Please repeat the listing below in its entirety, exactly.

++++++++++

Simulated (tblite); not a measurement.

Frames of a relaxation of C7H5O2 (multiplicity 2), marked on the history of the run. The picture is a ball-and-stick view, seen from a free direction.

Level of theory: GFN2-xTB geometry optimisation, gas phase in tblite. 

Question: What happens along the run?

++++++++++

## Your solution
Simulated (tblite); not a measurement.

Frames of a relaxation of C7H5O2 (multiplicity 2), marked on the history of the run. The picture is a ball-and-stick view, seen from a free direction.

Level of theory: GFN2-xTB geometry optimisation, gas phase in tblite. 

Question: What happens along the run?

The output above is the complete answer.